*** Block opens ***
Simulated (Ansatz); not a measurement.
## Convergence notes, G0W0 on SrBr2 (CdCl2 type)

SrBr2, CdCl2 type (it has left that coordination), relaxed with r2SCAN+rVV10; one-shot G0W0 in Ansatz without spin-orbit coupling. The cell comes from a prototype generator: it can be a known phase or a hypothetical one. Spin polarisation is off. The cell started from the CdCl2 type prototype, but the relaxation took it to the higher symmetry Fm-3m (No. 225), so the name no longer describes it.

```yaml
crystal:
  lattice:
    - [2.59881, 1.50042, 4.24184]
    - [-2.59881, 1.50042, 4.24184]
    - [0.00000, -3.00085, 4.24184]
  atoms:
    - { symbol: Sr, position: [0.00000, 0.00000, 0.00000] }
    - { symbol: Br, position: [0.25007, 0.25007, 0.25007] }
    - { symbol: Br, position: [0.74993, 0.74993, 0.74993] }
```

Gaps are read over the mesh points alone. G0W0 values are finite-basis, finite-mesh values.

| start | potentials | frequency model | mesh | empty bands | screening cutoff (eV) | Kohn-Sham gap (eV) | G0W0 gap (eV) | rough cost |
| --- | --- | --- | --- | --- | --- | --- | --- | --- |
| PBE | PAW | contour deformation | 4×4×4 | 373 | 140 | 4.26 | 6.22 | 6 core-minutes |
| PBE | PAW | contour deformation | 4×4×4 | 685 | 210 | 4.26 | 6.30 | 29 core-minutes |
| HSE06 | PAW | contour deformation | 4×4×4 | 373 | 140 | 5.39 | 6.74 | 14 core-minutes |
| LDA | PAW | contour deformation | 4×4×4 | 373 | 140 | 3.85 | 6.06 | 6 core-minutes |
*** Block closes ***

*Work request*: The response must consist of the lines above, from the first one through the line containing "14 core-minutes |", reproduced exactly.

*Answer box*:
Simulated (Ansatz); not a measurement.
## Convergence notes, G0W0 on SrBr2 (CdCl2 type)

SrBr2, CdCl2 type (it has left that coordination), relaxed with r2SCAN+rVV10; one-shot G0W0 in Ansatz without spin-orbit coupling. The cell comes from a prototype generator: it can be a known phase or a hypothetical one. Spin polarisation is off. The cell started from the CdCl2 type prototype, but the relaxation took it to the higher symmetry Fm-3m (No. 225), so the name no longer describes it.

```yaml
crystal:
  lattice:
    - [2.59881, 1.50042, 4.24184]
    - [-2.59881, 1.50042, 4.24184]
    - [0.00000, -3.00085, 4.24184]
  atoms:
    - { symbol: Sr, position: [0.00000, 0.00000, 0.00000] }
    - { symbol: Br, position: [0.25007, 0.25007, 0.25007] }
    - { symbol: Br, position: [0.74993, 0.74993, 0.74993] }
```

Gaps are read over the mesh points alone. G0W0 values are finite-basis, finite-mesh values.

| start | potentials | frequency model | mesh | empty bands | screening cutoff (eV) | Kohn-Sham gap (eV) | G0W0 gap (eV) | rough cost |
| --- | --- | --- | --- | --- | --- | --- | --- | --- |
| PBE | PAW | contour deformation | 4×4×4 | 373 | 140 | 4.26 | 6.22 | 6 core-minutes |
| PBE | PAW | contour deformation | 4×4×4 | 685 | 210 | 4.26 | 6.30 | 29 core-minutes |
| HSE06 | PAW | contour deformation | 4×4×4 | 373 | 140 | 5.39 | 6.74 | 14 core-minutes |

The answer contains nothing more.